_Entries provided:_
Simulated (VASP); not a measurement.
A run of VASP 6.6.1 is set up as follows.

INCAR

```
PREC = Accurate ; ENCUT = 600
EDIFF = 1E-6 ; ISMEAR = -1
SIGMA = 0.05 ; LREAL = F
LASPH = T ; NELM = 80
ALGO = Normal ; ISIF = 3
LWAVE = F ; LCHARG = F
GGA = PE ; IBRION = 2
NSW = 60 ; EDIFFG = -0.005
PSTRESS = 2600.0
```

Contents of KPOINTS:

_Work request:_ Every line in the records has to be written out again exactly.

_Task result:_
Simulated (VASP); not a measurement.
A run of VASP 6.6.1 is set up as follows.

INCAR

```
PREC = Accurate ; ENCUT = 600
EDIFF = 1E-6 ; ISMEAR = -1
SIGMA = 0.05 ; LREAL = F
LASPH = T ; NELM = 80
ALGO = Normal ; ISIF = 3
LWAVE = F ; LCHARG = F
GGA = PE ; IBRION = 2
NSW = 60 ; EDIFFG = -0.005
PSTRESS = 2600.0
```

Contents of KPOINTS:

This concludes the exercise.